Return precisely the opening lines of the listing below, ending with the line that contains "Scattering rates of".

*** Supplied material

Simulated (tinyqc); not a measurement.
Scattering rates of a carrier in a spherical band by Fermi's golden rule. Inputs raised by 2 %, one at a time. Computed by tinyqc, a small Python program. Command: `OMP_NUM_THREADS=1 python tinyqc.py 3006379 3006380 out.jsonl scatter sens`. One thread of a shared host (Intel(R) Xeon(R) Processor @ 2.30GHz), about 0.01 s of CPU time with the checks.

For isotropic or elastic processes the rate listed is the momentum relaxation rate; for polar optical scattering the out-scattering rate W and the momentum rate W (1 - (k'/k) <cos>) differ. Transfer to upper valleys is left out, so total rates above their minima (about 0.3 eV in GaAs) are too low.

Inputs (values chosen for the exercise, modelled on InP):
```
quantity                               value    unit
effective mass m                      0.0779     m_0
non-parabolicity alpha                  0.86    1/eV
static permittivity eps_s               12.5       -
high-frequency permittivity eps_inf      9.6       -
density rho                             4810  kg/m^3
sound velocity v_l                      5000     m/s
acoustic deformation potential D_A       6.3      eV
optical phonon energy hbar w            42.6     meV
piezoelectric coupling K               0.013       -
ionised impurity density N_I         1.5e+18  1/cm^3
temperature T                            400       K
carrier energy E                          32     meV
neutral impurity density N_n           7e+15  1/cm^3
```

******

Worked solution →
Simulated (tinyqc); not a measurement.
Scattering rates of a carrier in a spherical band by Fermi's golden rule. Inputs raised by 2 %, one at a time. Computed by tinyqc, a small Python program. Command: `OMP_NUM_THREADS=1 python tinyqc.py 3006379 3006380 out.jsonl scatter sens`. One thread of a shared host (Intel(R) Xeon(R) Processor @ 2.30GHz), about 0.01 s of CPU time with the checks.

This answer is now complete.